Instruction for the entries that follow: retype exactly the lines from the line with "- b3lyp holds" to the line with "- The spin state", both included, and omit all others.

· · · · · · ·

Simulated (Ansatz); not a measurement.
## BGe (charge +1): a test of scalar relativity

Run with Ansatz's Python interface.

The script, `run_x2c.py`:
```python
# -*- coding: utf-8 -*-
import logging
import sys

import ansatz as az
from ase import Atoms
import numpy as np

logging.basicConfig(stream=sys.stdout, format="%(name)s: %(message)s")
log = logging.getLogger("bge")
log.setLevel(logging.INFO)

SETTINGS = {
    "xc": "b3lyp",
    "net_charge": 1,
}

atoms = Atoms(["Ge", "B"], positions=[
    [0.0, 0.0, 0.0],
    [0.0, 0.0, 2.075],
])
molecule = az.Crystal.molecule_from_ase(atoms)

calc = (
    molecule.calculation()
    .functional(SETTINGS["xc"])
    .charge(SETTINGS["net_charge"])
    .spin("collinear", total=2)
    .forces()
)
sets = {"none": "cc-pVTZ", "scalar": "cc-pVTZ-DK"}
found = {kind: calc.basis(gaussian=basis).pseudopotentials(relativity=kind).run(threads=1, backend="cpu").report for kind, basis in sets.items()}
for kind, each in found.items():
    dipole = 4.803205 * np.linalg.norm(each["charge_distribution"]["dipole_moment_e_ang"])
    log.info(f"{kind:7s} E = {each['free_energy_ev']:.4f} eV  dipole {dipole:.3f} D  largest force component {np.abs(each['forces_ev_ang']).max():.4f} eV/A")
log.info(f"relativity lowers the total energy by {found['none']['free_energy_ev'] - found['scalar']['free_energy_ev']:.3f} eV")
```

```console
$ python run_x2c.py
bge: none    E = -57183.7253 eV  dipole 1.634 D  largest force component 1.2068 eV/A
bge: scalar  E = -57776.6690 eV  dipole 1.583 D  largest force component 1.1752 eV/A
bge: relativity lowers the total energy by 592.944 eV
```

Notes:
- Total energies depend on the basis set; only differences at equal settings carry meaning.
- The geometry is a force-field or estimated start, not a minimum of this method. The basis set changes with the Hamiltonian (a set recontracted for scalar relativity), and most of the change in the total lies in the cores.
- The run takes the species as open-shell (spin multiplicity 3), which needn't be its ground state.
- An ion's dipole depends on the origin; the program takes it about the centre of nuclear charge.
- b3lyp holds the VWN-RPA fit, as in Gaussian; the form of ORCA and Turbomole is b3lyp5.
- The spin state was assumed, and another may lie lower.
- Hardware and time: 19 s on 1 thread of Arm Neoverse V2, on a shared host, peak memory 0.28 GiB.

· · · · · · ·

### Worked solution
- b3lyp holds the VWN-RPA fit, as in Gaussian; the form of ORCA and Turbomole is b3lyp5.
- The spin state was assumed, and another may lie lower.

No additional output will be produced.